* [Assigned task] Please output exactly the part of the records below that opens with the line containing "The plot shows" and closes with the line containing "Which curve belongs to which run?", both lines included, and nothing else.

* [Supplied entries]
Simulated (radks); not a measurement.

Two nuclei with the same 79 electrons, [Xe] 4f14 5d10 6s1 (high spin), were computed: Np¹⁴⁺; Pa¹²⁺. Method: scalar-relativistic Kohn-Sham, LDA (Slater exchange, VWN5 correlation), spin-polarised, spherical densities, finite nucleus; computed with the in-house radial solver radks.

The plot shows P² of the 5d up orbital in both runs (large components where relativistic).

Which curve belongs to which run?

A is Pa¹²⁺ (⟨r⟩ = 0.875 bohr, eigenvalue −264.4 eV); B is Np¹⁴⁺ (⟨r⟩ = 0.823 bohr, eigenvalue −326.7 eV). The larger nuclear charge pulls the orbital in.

* [Task answer]
The plot shows P² of the 5d up orbital in both runs (large components where relativistic).

Which curve belongs to which run?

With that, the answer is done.